(Work order) Print this span of the material below exactly: the line with "Coordinates optimised at", the line with "Charge 0, spin multiplicity 1.", and every line between them, but nothing else.

<<<<
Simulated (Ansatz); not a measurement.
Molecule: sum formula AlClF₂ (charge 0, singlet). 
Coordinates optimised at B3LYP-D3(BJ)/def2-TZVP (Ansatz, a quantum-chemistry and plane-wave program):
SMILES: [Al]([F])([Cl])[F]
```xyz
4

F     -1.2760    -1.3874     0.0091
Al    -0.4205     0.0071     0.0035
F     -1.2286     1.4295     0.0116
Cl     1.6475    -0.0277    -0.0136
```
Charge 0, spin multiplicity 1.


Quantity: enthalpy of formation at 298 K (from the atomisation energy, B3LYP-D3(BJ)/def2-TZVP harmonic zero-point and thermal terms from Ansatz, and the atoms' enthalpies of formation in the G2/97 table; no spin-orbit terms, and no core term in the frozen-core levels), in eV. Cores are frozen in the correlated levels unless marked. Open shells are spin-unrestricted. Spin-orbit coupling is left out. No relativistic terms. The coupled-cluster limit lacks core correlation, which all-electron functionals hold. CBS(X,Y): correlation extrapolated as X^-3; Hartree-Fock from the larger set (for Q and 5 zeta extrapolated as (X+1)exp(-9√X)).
>>>>

(Task solution)
Coordinates optimised at B3LYP-D3(BJ)/def2-TZVP (Ansatz, a quantum-chemistry and plane-wave program):
SMILES: [Al]([F])([Cl])[F]
```xyz
4

F     -1.2760    -1.3874     0.0091
Al    -0.4205     0.0071     0.0035
F     -1.2286     1.4295     0.0116
Cl     1.6475    -0.0277    -0.0136
```
Charge 0, spin multiplicity 1.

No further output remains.